▶ _SOURCE DATA_
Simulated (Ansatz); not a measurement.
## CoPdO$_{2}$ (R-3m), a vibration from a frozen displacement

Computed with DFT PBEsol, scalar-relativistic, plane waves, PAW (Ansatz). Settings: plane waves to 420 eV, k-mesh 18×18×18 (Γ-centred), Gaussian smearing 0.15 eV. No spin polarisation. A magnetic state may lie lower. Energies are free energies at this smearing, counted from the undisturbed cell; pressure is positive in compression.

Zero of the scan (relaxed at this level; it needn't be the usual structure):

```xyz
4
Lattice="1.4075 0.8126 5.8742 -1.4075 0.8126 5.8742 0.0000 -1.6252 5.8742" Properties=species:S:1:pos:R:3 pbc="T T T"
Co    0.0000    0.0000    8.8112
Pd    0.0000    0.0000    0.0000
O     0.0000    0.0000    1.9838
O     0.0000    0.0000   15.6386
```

▶ _ASSIGNMENT_
Repeat each line above exactly as written.

▶ _ANSWER AREA_
Simulated (Ansatz); not a measurement.
## CoPdO$_{2}$ (R-3m), a vibration from a frozen displacement

Computed with DFT PBEsol, scalar-relativistic, plane waves, PAW (Ansatz). Settings: plane waves to 420 eV, k-mesh 18×18×18 (Γ-centred), Gaussian smearing 0.15 eV. No spin polarisation. A magnetic state may lie lower. Energies are free energies at this smearing, counted from the undisturbed cell; pressure is positive in compression.

Zero of the scan (relaxed at this level; it needn't be the usual structure):

```xyz
4
Lattice="1.4075 0.8126 5.8742 -1.4075 0.8126 5.8742 0.0000 -1.6252 5.8742" Properties=species:S:1:pos:R:3 pbc="T T T"
Co    0.0000    0.0000    8.8112
Pd    0.0000    0.0000    0.0000
O     0.0000    0.0000    1.9838
O     0.0000    0.0000   15.6386
```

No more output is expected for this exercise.